DATA PROVIDED:
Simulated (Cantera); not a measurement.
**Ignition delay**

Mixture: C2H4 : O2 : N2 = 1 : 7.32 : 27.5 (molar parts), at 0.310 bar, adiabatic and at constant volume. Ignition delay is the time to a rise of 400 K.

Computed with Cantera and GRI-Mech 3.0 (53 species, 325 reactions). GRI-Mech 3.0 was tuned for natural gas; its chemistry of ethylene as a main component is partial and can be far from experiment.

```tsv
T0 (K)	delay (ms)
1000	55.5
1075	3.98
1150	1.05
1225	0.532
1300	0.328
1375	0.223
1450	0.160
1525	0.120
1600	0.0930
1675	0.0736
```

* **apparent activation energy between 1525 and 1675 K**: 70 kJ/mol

WORK REQUEST:
The records above must be output exactly, in full.

PROBLEM SOLUTION:
Simulated (Cantera); not a measurement.
**Ignition delay**

Mixture: C2H4 : O2 : N2 = 1 : 7.32 : 27.5 (molar parts), at 0.310 bar, adiabatic and at constant volume. Ignition delay is the time to a rise of 400 K.

Computed with Cantera and GRI-Mech 3.0 (53 species, 325 reactions). GRI-Mech 3.0 was tuned for natural gas; its chemistry of ethylene as a main component is partial and can be far from experiment.

```tsv
T0 (K)	delay (ms)
1000	55.5
1075	3.98
1150	1.05
1225	0.532
1300	0.328
1375	0.223
1450	0.160
1525	0.120
1600	0.0930
1675	0.0736
```

* **apparent activation energy between 1525 and 1675 K**: 70 kJ/mol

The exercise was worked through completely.